# Requirement
The required output is every line from the beginning of the entries below through the line that includes "Theory: DFT PBE, scalar-relativistic, plane", copied exactly.

◇ ◇ ◇ ◇ ◇

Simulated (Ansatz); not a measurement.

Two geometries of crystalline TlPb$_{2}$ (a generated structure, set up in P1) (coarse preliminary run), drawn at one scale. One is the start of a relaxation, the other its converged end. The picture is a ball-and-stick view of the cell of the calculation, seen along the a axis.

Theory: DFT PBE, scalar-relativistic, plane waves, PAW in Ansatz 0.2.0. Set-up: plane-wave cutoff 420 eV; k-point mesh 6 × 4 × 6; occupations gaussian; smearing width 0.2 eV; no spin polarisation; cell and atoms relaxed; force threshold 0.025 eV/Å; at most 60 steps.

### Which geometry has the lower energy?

◇ ◇ ◇ ◇ ◇

# Exercise answer
Simulated (Ansatz); not a measurement.

Two geometries of crystalline TlPb$_{2}$ (a generated structure, set up in P1) (coarse preliminary run), drawn at one scale. One is the start of a relaxation, the other its converged end. The picture is a ball-and-stick view of the cell of the calculation, seen along the a axis.

Theory: DFT PBE, scalar-relativistic, plane waves, PAW in Ansatz 0.2.0. Set-up: plane-wave cutoff 420 eV; k-point mesh 6 × 4 × 6; occupations gaussian; smearing width 0.2 eV; no spin polarisation; cell and atoms relaxed; force threshold 0.025 eV/Å; at most 60 steps.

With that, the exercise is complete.